● Task item
Retype the records that come next, word for word.

= = = =

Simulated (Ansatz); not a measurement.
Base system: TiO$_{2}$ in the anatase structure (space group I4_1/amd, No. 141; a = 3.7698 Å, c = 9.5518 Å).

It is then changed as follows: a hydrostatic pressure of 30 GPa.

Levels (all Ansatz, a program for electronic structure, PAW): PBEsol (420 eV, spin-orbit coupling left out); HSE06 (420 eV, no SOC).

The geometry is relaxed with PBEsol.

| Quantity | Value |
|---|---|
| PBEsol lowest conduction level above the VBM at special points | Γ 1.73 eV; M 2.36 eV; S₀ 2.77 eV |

= = = =

● Your solution
Simulated (Ansatz); not a measurement.
Base system: TiO$_{2}$ in the anatase structure (space group I4_1/amd, No. 141; a = 3.7698 Å, c = 9.5518 Å).

It is then changed as follows: a hydrostatic pressure of 30 GPa.

Levels (all Ansatz, a program for electronic structure, PAW): PBEsol (420 eV, spin-orbit coupling left out); HSE06 (420 eV, no SOC).

The geometry is relaxed with PBEsol.

| Quantity | Value |
|---|---|
| PBEsol lowest conduction level above the VBM at special points | Γ 1.73 eV; M 2.36 eV; S₀ 2.77 eV |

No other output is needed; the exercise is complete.